BRIEF: Exactly the lines below from the one with "The run is started by" up to and including the one with "Caveat: the run has no spin polarisation." make up the answer, with nothing else added.

[[ DATA UNDER STUDY, beginning ]]
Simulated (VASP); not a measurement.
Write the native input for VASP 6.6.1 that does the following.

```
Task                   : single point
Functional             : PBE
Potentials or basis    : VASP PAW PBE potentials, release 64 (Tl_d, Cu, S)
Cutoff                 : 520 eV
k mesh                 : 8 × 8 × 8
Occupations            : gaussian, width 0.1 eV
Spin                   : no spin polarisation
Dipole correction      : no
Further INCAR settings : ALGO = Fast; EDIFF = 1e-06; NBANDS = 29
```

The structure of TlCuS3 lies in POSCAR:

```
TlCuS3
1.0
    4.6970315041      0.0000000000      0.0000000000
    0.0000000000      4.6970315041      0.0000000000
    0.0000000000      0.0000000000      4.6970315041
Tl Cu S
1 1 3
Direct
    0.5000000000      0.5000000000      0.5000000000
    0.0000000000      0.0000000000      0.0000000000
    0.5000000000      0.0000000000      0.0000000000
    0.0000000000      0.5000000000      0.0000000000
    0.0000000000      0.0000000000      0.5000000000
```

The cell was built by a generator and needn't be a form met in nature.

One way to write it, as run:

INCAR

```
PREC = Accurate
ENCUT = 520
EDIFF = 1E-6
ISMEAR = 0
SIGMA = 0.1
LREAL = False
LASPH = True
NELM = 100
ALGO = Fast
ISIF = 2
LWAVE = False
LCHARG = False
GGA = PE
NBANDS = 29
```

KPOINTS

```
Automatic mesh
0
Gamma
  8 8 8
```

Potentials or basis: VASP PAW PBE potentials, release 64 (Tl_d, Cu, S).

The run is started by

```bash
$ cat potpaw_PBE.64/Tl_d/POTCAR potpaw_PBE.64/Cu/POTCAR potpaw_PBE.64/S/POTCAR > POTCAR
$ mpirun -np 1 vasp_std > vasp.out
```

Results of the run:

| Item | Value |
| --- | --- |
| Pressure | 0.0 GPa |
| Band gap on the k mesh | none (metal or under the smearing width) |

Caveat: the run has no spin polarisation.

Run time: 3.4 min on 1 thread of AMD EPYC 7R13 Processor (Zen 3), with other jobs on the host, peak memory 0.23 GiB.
[[ DATA UNDER STUDY, end ]]

EXERCISE RESULT:
The run is started by

```bash
$ cat potpaw_PBE.64/Tl_d/POTCAR potpaw_PBE.64/Cu/POTCAR potpaw_PBE.64/S/POTCAR > POTCAR
$ mpirun -np 1 vasp_std > vasp.out
```

Results of the run:

| Item | Value |
| --- | --- |
| Pressure | 0.0 GPa |
| Band gap on the k mesh | none (metal or under the smearing width) |

Caveat: the run has no spin polarisation.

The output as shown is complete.